The data: Begin

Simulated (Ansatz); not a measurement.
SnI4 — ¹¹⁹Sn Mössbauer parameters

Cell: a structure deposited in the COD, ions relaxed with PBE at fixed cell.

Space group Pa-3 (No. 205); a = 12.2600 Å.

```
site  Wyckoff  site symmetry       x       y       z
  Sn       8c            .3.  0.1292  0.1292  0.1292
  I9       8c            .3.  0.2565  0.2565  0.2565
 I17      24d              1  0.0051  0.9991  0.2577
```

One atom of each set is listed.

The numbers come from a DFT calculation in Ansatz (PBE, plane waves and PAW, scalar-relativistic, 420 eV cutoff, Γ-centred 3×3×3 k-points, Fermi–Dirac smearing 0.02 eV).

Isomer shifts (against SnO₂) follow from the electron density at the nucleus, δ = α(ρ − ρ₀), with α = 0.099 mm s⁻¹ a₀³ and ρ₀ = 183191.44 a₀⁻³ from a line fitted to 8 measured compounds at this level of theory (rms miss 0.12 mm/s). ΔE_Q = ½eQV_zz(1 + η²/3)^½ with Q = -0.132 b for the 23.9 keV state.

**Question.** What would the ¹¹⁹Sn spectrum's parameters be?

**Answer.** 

The data: End

Work request: Every record in the material above should be set down exactly.

Answer box:
Simulated (Ansatz); not a measurement.
SnI4 — ¹¹⁹Sn Mössbauer parameters

Cell: a structure deposited in the COD, ions relaxed with PBE at fixed cell.

Space group Pa-3 (No. 205); a = 12.2600 Å.

```
site  Wyckoff  site symmetry       x       y       z
  Sn       8c            .3.  0.1292  0.1292  0.1292
  I9       8c            .3.  0.2565  0.2565  0.2565
 I17      24d              1  0.0051  0.9991  0.2577
```

One atom of each set is listed.

The numbers come from a DFT calculation in Ansatz (PBE, plane waves and PAW, scalar-relativistic, 420 eV cutoff, Γ-centred 3×3×3 k-points, Fermi–Dirac smearing 0.02 eV).

Isomer shifts (against SnO₂) follow from the electron density at the nucleus, δ = α(ρ − ρ₀), with α = 0.099 mm s⁻¹ a₀³ and ρ₀ = 183191.44 a₀⁻³ from a line fitted to 8 measured compounds at this level of theory (rms miss 0.12 mm/s). ΔE_Q = ½eQV_zz(1 + η²/3)^½ with Q = -0.132 b for the 23.9 keV state.

**Question.** What would the ¹¹⁹Sn spectrum's parameters be?

**Answer.** 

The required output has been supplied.